▶ [TASK ITEM]:
From the very first line down to the line containing "A single-stage vapour-compression", write out the material exactly as it appears, and no more.

··········

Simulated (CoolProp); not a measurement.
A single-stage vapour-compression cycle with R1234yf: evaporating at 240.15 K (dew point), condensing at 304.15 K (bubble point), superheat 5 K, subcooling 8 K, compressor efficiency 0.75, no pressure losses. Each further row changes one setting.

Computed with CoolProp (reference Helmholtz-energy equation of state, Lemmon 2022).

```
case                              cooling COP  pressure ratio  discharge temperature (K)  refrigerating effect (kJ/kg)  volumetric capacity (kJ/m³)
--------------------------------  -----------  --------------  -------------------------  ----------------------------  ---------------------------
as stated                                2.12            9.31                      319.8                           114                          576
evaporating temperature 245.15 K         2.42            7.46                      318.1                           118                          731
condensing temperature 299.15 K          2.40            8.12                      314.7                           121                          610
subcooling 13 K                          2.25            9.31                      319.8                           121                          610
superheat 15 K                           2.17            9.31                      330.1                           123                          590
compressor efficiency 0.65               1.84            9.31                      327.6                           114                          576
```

··········

▶ [RESPONSE]:
Simulated (CoolProp); not a measurement.
A single-stage vapour-compression cycle with R1234yf: evaporating at 240.15 K (dew point), condensing at 304.15 K (bubble point), superheat 5 K, subcooling 8 K, compressor efficiency 0.75, no pressure losses. Each further row changes one setting.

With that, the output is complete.